**ASSIGNMENT**
Each entry is to be retyped exactly as it stands.

*** SUPPLIED RECORDS Section Begins ***

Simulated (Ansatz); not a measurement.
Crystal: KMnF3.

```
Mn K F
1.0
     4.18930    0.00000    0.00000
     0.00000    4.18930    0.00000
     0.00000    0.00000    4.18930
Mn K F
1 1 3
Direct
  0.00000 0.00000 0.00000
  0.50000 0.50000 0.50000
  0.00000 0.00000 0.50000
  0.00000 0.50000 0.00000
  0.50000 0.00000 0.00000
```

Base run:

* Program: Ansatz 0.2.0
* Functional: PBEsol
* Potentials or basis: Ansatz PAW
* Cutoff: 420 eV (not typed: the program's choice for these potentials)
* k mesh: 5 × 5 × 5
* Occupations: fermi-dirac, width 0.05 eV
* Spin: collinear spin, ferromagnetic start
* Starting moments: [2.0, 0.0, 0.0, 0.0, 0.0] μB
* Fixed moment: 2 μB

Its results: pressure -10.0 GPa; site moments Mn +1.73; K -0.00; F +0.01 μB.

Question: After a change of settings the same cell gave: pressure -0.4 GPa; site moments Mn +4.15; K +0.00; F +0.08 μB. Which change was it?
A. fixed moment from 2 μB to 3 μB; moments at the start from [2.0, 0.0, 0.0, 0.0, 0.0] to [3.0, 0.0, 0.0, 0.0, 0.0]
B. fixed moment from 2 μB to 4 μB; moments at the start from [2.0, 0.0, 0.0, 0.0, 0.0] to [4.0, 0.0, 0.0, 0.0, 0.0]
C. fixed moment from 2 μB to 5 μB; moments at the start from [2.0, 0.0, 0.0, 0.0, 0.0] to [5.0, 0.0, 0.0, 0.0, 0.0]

*** SUPPLIED RECORDS Section Ends ***

**ANSWER AREA**
Simulated (Ansatz); not a measurement.
Crystal: KMnF3.

```
Mn K F
1.0
     4.18930    0.00000    0.00000
     0.00000    4.18930    0.00000
     0.00000    0.00000    4.18930
Mn K F
1 1 3
Direct
  0.00000 0.00000 0.00000
  0.50000 0.50000 0.50000
  0.00000 0.00000 0.50000
  0.00000 0.50000 0.00000
  0.50000 0.00000 0.00000
```

Base run:

* Program: Ansatz 0.2.0
* Functional: PBEsol
* Potentials or basis: Ansatz PAW
* Cutoff: 420 eV (not typed: the program's choice for these potentials)
* k mesh: 5 × 5 × 5
* Occupations: fermi-dirac, width 0.05 eV
* Spin: collinear spin, ferromagnetic start
* Starting moments: [2.0, 0.0, 0.0, 0.0, 0.0] μB
* Fixed moment: 2 μB

Its results: pressure -10.0 GPa; site moments Mn +1.73; K -0.00; F +0.01 μB.

Question: After a change of settings the same cell gave: pressure -0.4 GPa; site moments Mn +4.15; K +0.00; F +0.08 μB. Which change was it?
A. fixed moment from 2 μB to 3 μB; moments at the start from [2.0, 0.0, 0.0, 0.0, 0.0] to [3.0, 0.0, 0.0, 0.0, 0.0]
B. fixed moment from 2 μB to 4 μB; moments at the start from [2.0, 0.0, 0.0, 0.0, 0.0] to [4.0, 0.0, 0.0, 0.0, 0.0]
C. fixed moment from 2 μB to 5 μB; moments at the start from [2.0, 0.0, 0.0, 0.0, 0.0] to [5.0, 0.0, 0.0, 0.0, 0.0]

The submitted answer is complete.